* [Work instruction]
Write out exactly what each line says, starting with the first line below and ending on the one with "-18.4 | -6.0 |".

* [Extracted material]
####################

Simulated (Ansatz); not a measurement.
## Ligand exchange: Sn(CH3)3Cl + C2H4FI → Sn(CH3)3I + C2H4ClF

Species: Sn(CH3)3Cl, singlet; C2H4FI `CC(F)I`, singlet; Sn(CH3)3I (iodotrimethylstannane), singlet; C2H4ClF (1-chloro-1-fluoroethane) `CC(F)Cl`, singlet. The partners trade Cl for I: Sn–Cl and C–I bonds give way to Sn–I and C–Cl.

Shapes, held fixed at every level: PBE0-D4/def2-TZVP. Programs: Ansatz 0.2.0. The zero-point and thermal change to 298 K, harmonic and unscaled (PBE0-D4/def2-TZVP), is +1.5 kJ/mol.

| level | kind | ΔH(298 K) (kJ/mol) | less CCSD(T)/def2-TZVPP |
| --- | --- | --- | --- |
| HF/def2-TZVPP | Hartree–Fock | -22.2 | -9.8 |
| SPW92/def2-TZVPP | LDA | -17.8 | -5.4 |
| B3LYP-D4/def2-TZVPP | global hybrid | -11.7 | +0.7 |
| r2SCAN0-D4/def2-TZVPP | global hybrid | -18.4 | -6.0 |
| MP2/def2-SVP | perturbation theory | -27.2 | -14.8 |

####################

* [Written response]
Simulated (Ansatz); not a measurement.
## Ligand exchange: Sn(CH3)3Cl + C2H4FI → Sn(CH3)3I + C2H4ClF

Species: Sn(CH3)3Cl, singlet; C2H4FI `CC(F)I`, singlet; Sn(CH3)3I (iodotrimethylstannane), singlet; C2H4ClF (1-chloro-1-fluoroethane) `CC(F)Cl`, singlet. The partners trade Cl for I: Sn–Cl and C–I bonds give way to Sn–I and C–Cl.

Shapes, held fixed at every level: PBE0-D4/def2-TZVP. Programs: Ansatz 0.2.0. The zero-point and thermal change to 298 K, harmonic and unscaled (PBE0-D4/def2-TZVP), is +1.5 kJ/mol.

| level | kind | ΔH(298 K) (kJ/mol) | less CCSD(T)/def2-TZVPP |
| --- | --- | --- | --- |
| HF/def2-TZVPP | Hartree–Fock | -22.2 | -9.8 |
| SPW92/def2-TZVPP | LDA | -17.8 | -5.4 |
| B3LYP-D4/def2-TZVPP | global hybrid | -11.7 | +0.7 |
| r2SCAN0-D4/def2-TZVPP | global hybrid | -18.4 | -6.0 |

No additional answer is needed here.